(ASSIGNED TASK) Here the job is to return only the lines of the material, exactly, from the first one to the line with "Consider BN in".

DATA below:
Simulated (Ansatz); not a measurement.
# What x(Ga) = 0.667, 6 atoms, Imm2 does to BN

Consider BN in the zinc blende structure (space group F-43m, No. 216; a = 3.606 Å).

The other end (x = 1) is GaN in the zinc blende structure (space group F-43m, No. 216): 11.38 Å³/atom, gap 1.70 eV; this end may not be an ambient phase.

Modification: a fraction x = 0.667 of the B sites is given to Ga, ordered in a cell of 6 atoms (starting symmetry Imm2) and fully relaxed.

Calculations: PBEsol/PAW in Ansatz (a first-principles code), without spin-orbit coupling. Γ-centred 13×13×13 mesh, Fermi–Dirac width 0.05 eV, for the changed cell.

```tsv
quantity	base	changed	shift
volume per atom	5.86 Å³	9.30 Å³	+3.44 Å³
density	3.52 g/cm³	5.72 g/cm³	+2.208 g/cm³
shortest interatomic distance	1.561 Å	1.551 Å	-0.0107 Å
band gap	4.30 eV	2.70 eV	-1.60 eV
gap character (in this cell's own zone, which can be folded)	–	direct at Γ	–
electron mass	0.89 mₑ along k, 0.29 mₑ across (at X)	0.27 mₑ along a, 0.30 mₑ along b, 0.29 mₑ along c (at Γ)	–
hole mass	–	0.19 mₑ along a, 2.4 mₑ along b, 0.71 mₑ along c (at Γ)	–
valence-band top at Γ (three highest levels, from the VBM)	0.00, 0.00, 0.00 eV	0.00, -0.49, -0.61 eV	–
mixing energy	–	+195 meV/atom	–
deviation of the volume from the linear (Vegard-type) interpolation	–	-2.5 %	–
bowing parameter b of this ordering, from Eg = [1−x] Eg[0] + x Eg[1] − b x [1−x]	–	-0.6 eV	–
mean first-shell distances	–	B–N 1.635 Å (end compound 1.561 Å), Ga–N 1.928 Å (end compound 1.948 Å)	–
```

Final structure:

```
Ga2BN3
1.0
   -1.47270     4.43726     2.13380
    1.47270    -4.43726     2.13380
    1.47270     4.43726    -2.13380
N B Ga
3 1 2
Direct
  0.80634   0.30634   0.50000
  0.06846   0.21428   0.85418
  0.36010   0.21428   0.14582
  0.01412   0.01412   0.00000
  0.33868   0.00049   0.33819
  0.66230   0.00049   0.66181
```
End of DATA.

(TASK SOLUTION)
Simulated (Ansatz); not a measurement.
# What x(Ga) = 0.667, 6 atoms, Imm2 does to BN

Consider BN in the zinc blende structure (space group F-43m, No. 216; a = 3.606 Å).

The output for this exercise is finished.